> [Data under study]:
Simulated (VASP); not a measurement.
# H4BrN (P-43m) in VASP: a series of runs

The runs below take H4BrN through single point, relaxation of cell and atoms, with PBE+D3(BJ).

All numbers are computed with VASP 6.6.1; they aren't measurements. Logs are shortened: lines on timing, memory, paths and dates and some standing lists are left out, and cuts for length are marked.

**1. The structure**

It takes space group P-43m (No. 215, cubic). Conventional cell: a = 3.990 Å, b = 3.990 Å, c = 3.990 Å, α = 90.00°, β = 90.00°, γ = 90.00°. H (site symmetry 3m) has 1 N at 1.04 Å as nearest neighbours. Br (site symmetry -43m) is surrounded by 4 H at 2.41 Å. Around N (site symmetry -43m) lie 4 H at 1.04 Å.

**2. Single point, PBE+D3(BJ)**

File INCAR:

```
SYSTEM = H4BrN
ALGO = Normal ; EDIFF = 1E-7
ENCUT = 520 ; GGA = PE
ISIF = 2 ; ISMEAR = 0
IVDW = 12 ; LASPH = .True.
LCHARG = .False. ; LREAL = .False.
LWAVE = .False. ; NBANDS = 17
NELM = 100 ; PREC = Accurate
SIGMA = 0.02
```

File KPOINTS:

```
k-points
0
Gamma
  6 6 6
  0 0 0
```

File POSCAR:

> [Assigned task]: In full and without changes, repeat the listing.

> [Your response]:
Simulated (VASP); not a measurement.
# H4BrN (P-43m) in VASP: a series of runs

The runs below take H4BrN through single point, relaxation of cell and atoms, with PBE+D3(BJ).

All numbers are computed with VASP 6.6.1; they aren't measurements. Logs are shortened: lines on timing, memory, paths and dates and some standing lists are left out, and cuts for length are marked.

**1. The structure**

It takes space group P-43m (No. 215, cubic). Conventional cell: a = 3.990 Å, b = 3.990 Å, c = 3.990 Å, α = 90.00°, β = 90.00°, γ = 90.00°. H (site symmetry 3m) has 1 N at 1.04 Å as nearest neighbours. Br (site symmetry -43m) is surrounded by 4 H at 2.41 Å. Around N (site symmetry -43m) lie 4 H at 1.04 Å.

**2. Single point, PBE+D3(BJ)**

File INCAR:

```
SYSTEM = H4BrN
ALGO = Normal ; EDIFF = 1E-7
ENCUT = 520 ; GGA = PE
ISIF = 2 ; ISMEAR = 0
IVDW = 12 ; LASPH = .True.
LCHARG = .False. ; LREAL = .False.
LWAVE = .False. ; NBANDS = 17
NELM = 100 ; PREC = Accurate
SIGMA = 0.02
```

File KPOINTS:

```
k-points
0
Gamma
  6 6 6
  0 0 0
```

File POSCAR:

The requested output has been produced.